▶ _Assignment_
Quote, with no changes, the lines that run from the top of the material to the line with "### Step 2.", both included.

▶ _Given records_
>>>
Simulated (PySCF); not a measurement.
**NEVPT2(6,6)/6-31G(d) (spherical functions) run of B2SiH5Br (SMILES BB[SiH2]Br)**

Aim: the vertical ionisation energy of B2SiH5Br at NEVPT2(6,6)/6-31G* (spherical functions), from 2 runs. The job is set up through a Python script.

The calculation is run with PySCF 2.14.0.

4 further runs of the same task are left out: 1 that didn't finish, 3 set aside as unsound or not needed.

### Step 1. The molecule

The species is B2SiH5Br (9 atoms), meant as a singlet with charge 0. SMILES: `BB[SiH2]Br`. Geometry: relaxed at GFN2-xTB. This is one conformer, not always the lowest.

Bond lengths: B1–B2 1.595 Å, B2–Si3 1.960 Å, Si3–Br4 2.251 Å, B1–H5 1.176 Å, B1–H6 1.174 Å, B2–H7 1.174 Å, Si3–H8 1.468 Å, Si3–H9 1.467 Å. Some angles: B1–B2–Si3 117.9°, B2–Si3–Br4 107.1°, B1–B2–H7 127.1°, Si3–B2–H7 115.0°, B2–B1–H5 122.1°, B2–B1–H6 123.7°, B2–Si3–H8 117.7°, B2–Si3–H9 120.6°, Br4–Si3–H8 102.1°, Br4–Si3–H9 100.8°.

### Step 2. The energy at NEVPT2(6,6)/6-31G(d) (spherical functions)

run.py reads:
<<<

▶ _Response box_
Simulated (PySCF); not a measurement.
**NEVPT2(6,6)/6-31G(d) (spherical functions) run of B2SiH5Br (SMILES BB[SiH2]Br)**

Aim: the vertical ionisation energy of B2SiH5Br at NEVPT2(6,6)/6-31G* (spherical functions), from 2 runs. The job is set up through a Python script.

The calculation is run with PySCF 2.14.0.

4 further runs of the same task are left out: 1 that didn't finish, 3 set aside as unsound or not needed.

### Step 1. The molecule

The species is B2SiH5Br (9 atoms), meant as a singlet with charge 0. SMILES: `BB[SiH2]Br`. Geometry: relaxed at GFN2-xTB. This is one conformer, not always the lowest.

Bond lengths: B1–B2 1.595 Å, B2–Si3 1.960 Å, Si3–Br4 2.251 Å, B1–H5 1.176 Å, B1–H6 1.174 Å, B2–H7 1.174 Å, Si3–H8 1.468 Å, Si3–H9 1.467 Å. Some angles: B1–B2–Si3 117.9°, B2–Si3–Br4 107.1°, B1–B2–H7 127.1°, Si3–B2–H7 115.0°, B2–B1–H5 122.1°, B2–B1–H6 123.7°, B2–Si3–H8 117.7°, B2–Si3–H9 120.6°, Br4–Si3–H8 102.1°, Br4–Si3–H9 100.8°.

### Step 2. The energy at NEVPT2(6,6)/6-31G(d) (spherical functions)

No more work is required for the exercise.